Work instruction
An identical transcription of the records is required.

Entries provided
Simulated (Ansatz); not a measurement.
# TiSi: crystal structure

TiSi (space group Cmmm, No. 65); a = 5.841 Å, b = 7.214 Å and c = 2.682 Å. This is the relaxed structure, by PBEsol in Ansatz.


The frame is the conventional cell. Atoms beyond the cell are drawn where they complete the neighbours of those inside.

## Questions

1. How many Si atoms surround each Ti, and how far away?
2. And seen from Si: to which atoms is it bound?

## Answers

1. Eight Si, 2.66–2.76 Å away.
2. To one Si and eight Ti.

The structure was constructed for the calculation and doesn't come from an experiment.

Your response
Simulated (Ansatz); not a measurement.
# TiSi: crystal structure

TiSi (space group Cmmm, No. 65); a = 5.841 Å, b = 7.214 Å and c = 2.682 Å. This is the relaxed structure, by PBEsol in Ansatz.


The frame is the conventional cell. Atoms beyond the cell are drawn where they complete the neighbours of those inside.

## Questions

1. How many Si atoms surround each Ti, and how far away?
2. And seen from Si: to which atoms is it bound?

## Answers

1. Eight Si, 2.66–2.76 Å away.
2. To one Si and eight Ti.

The structure was constructed for the calculation and doesn't come from an experiment.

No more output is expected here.